> WORK INSTRUCTION
Counting the line with "pressure | 1.48 GPa |" as the last one, copy out the lines of the data exactly from the first onward.

> DATASET EXTRACT

╭──

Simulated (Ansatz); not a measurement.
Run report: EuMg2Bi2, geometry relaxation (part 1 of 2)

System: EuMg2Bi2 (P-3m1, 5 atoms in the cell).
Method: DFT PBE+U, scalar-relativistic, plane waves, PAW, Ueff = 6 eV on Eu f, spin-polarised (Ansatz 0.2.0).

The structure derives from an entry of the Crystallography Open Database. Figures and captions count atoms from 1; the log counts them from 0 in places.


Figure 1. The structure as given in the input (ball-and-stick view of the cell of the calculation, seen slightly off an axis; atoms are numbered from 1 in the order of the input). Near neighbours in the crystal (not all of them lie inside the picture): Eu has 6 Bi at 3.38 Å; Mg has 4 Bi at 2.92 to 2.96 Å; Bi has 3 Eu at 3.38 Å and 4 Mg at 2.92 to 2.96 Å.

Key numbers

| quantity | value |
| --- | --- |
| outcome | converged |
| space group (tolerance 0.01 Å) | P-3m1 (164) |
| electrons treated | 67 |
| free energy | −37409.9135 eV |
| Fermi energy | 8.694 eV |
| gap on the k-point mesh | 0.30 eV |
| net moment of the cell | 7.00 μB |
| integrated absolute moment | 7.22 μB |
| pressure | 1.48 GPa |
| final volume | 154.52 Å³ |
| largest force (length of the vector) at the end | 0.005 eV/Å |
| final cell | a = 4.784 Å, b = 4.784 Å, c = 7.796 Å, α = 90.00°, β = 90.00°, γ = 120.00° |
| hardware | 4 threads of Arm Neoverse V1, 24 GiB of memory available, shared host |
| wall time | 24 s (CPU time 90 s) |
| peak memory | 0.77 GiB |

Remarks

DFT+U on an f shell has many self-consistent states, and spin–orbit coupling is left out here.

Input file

╰──

> ANSWER BOX
Simulated (Ansatz); not a measurement.
Run report: EuMg2Bi2, geometry relaxation (part 1 of 2)

System: EuMg2Bi2 (P-3m1, 5 atoms in the cell).
Method: DFT PBE+U, scalar-relativistic, plane waves, PAW, Ueff = 6 eV on Eu f, spin-polarised (Ansatz 0.2.0).

The structure derives from an entry of the Crystallography Open Database. Figures and captions count atoms from 1; the log counts them from 0 in places.


Figure 1. The structure as given in the input (ball-and-stick view of the cell of the calculation, seen slightly off an axis; atoms are numbered from 1 in the order of the input). Near neighbours in the crystal (not all of them lie inside the picture): Eu has 6 Bi at 3.38 Å; Mg has 4 Bi at 2.92 to 2.96 Å; Bi has 3 Eu at 3.38 Å and 4 Mg at 2.92 to 2.96 Å.

Key numbers

| quantity | value |
| --- | --- |
| outcome | converged |
| space group (tolerance 0.01 Å) | P-3m1 (164) |
| electrons treated | 67 |
| free energy | −37409.9135 eV |
| Fermi energy | 8.694 eV |
| gap on the k-point mesh | 0.30 eV |
| net moment of the cell | 7.00 μB |
| integrated absolute moment | 7.22 μB |
| pressure | 1.48 GPa |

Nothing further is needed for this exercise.